REQUIRED ACTION. Set down a word-for-word copy of the data below, limited to the lines from the first through the line with "Electronic character: metallic (no gap).".

ENTRIES SHOWN.
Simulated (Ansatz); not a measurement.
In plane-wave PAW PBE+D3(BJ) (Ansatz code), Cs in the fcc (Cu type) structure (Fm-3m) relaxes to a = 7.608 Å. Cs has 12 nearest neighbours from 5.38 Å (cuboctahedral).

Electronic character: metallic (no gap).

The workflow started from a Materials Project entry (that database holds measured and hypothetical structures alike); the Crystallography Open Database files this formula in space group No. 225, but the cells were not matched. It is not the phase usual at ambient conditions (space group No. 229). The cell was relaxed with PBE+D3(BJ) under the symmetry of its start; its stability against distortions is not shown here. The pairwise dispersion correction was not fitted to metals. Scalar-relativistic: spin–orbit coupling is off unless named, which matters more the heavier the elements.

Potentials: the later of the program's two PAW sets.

PROBLEM SOLUTION.
Simulated (Ansatz); not a measurement.
In plane-wave PAW PBE+D3(BJ) (Ansatz code), Cs in the fcc (Cu type) structure (Fm-3m) relaxes to a = 7.608 Å. Cs has 12 nearest neighbours from 5.38 Å (cuboctahedral).

Electronic character: metallic (no gap).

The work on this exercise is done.